__Dataset extract__.
=-=-=-=-=

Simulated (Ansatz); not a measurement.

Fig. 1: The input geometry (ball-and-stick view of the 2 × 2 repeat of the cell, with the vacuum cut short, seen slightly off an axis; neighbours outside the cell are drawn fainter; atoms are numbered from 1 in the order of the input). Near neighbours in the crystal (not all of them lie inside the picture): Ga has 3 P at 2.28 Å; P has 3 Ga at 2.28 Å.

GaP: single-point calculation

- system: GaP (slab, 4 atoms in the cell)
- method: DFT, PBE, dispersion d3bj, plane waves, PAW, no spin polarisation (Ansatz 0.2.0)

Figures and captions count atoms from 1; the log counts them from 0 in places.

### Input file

=-=-=-=-=

__Required action__. Would you output all the records above exactly as written?

__Task result__.
Simulated (Ansatz); not a measurement.

Fig. 1: The input geometry (ball-and-stick view of the 2 × 2 repeat of the cell, with the vacuum cut short, seen slightly off an axis; neighbours outside the cell are drawn fainter; atoms are numbered from 1 in the order of the input). Near neighbours in the crystal (not all of them lie inside the picture): Ga has 3 P at 2.28 Å; P has 3 Ga at 2.28 Å.

GaP: single-point calculation

- system: GaP (slab, 4 atoms in the cell)
- method: DFT, PBE, dispersion d3bj, plane waves, PAW, no spin polarisation (Ansatz 0.2.0)

Figures and captions count atoms from 1; the log counts them from 0 in places.

### Input file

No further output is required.